DATA PROVIDED =
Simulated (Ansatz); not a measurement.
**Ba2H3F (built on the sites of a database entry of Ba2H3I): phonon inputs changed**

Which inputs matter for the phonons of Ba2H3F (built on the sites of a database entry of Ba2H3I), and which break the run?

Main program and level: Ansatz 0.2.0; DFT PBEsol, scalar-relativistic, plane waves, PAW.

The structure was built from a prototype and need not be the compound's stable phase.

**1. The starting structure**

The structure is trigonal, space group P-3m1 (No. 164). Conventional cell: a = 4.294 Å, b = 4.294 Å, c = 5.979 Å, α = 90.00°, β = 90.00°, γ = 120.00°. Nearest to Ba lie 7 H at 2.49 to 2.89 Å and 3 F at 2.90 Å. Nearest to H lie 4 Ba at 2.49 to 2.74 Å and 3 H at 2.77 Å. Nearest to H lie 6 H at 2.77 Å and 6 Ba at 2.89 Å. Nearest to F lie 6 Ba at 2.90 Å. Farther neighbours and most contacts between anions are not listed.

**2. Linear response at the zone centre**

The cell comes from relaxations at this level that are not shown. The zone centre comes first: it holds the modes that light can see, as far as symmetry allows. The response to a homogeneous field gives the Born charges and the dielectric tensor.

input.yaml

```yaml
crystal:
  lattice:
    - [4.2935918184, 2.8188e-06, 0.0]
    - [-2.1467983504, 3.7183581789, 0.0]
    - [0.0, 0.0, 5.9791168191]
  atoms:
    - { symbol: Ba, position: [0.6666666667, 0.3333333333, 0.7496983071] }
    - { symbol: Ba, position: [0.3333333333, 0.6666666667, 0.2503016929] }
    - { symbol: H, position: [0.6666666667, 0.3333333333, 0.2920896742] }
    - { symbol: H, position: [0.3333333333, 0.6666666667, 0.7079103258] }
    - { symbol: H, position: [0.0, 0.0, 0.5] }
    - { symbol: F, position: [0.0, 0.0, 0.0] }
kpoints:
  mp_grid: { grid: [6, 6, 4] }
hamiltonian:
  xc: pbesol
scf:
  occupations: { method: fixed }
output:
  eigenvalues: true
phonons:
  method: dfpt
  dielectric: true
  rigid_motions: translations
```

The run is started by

REQUIREMENT = The answer should be an exact copy of the lines from the first line of the data through the line with "The starting structure**" and should contain nothing else.

TASK OUTPUT =
Simulated (Ansatz); not a measurement.
**Ba2H3F (built on the sites of a database entry of Ba2H3I): phonon inputs changed**

Which inputs matter for the phonons of Ba2H3F (built on the sites of a database entry of Ba2H3I), and which break the run?

Main program and level: Ansatz 0.2.0; DFT PBEsol, scalar-relativistic, plane waves, PAW.

The structure was built from a prototype and need not be the compound's stable phase.

**1. The starting structure**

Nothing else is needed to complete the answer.